········
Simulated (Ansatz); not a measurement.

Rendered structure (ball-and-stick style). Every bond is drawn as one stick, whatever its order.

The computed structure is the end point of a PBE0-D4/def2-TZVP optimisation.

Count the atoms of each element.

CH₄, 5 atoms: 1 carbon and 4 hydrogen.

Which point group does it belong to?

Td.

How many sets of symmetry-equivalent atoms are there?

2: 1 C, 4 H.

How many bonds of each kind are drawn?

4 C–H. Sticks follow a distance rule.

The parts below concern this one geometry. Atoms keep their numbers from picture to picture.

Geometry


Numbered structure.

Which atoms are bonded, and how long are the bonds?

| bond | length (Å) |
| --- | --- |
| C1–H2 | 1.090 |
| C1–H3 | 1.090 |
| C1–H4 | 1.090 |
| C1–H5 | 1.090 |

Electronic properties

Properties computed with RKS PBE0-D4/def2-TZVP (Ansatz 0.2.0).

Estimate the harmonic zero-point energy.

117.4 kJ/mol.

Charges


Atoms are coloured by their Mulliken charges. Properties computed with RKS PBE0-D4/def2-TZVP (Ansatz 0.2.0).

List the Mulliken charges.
········

WORK REQUEST
Each line from the top of the records through the one with "Atoms are coloured" should be returned exactly. Leave out everything else.

EXERCISE OUTPUT
Simulated (Ansatz); not a measurement.

Rendered structure (ball-and-stick style). Every bond is drawn as one stick, whatever its order.

The computed structure is the end point of a PBE0-D4/def2-TZVP optimisation.

Count the atoms of each element.

CH₄, 5 atoms: 1 carbon and 4 hydrogen.

Which point group does it belong to?

Td.

How many sets of symmetry-equivalent atoms are there?

2: 1 C, 4 H.

How many bonds of each kind are drawn?

4 C–H. Sticks follow a distance rule.

The parts below concern this one geometry. Atoms keep their numbers from picture to picture.

Geometry


Numbered structure.

Which atoms are bonded, and how long are the bonds?

| bond | length (Å) |
| --- | --- |
| C1–H2 | 1.090 |
| C1–H3 | 1.090 |
| C1–H4 | 1.090 |
| C1–H5 | 1.090 |

Electronic properties

Properties computed with RKS PBE0-D4/def2-TZVP (Ansatz 0.2.0).

Estimate the harmonic zero-point energy.

117.4 kJ/mol.

Charges


Atoms are coloured by their Mulliken charges. Properties computed with RKS PBE0-D4/def2-TZVP (Ansatz 0.2.0).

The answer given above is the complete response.